Work order →
A line containing "It comes from" appears in the material below. Return exactly every line from the first through that one, and only those.

START Study material

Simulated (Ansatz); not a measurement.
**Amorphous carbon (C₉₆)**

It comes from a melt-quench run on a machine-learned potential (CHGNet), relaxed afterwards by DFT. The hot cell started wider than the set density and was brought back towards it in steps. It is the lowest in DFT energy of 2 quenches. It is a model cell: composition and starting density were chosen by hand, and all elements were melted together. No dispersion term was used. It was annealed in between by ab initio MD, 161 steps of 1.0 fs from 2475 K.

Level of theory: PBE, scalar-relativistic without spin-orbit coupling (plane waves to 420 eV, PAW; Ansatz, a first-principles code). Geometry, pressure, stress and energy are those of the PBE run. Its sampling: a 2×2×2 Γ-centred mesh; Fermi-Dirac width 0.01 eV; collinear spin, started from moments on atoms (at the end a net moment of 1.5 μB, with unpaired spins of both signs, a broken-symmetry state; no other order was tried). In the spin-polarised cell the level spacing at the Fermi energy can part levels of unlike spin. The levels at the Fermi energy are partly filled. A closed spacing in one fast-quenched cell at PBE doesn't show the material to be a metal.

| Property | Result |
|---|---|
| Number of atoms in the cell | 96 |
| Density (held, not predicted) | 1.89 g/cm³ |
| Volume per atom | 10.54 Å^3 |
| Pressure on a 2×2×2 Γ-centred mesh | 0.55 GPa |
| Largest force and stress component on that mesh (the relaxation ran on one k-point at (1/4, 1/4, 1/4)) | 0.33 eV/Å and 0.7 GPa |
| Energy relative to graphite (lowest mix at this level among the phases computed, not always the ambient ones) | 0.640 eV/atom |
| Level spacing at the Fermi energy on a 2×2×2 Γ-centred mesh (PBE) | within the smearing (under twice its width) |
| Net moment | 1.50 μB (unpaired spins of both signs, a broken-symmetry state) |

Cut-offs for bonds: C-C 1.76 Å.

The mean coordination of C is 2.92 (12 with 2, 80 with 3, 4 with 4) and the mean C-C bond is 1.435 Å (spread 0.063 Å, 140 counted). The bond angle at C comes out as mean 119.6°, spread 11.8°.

END Study material

Answer space →
Simulated (Ansatz); not a measurement.
**Amorphous carbon (C₉₆)**

It comes from a melt-quench run on a machine-learned potential (CHGNet), relaxed afterwards by DFT. The hot cell started wider than the set density and was brought back towards it in steps. It is the lowest in DFT energy of 2 quenches. It is a model cell: composition and starting density were chosen by hand, and all elements were melted together. No dispersion term was used. It was annealed in between by ab initio MD, 161 steps of 1.0 fs from 2475 K.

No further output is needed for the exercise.